Every line below between the line holding "Molecule: CH₆ClSi₂, charge" and the line holding "Charge 0, spin multiplicity 2.", inclusive, should be repeated exactly, and all other lines omitted.

*** Opening Information ***
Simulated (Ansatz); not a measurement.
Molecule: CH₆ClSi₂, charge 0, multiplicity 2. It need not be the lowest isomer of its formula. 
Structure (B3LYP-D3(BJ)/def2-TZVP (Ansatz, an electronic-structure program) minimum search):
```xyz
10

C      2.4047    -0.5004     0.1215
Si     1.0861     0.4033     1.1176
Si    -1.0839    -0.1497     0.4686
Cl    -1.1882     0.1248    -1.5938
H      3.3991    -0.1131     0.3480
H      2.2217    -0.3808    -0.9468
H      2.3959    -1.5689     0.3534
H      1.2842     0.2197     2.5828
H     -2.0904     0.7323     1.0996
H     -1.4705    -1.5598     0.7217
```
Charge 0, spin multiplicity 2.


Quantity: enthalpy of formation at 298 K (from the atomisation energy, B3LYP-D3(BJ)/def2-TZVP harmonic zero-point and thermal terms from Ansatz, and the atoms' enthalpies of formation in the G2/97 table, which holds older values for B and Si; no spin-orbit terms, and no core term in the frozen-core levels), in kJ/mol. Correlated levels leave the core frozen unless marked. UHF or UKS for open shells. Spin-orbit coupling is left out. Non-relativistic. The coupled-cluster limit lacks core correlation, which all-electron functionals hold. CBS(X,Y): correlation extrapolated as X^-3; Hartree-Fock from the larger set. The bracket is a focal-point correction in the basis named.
*** Closing Information ***

* Answer area *
Molecule: CH₆ClSi₂, charge 0, multiplicity 2. It need not be the lowest isomer of its formula. 
Structure (B3LYP-D3(BJ)/def2-TZVP (Ansatz, an electronic-structure program) minimum search):
```xyz
10

C      2.4047    -0.5004     0.1215
Si     1.0861     0.4033     1.1176
Si    -1.0839    -0.1497     0.4686
Cl    -1.1882     0.1248    -1.5938
H      3.3991    -0.1131     0.3480
H      2.2217    -0.3808    -0.9468
H      2.3959    -1.5689     0.3534
H      1.2842     0.2197     2.5828
H     -2.0904     0.7323     1.0996
H     -1.4705    -1.5598     0.7217
```
Charge 0, spin multiplicity 2.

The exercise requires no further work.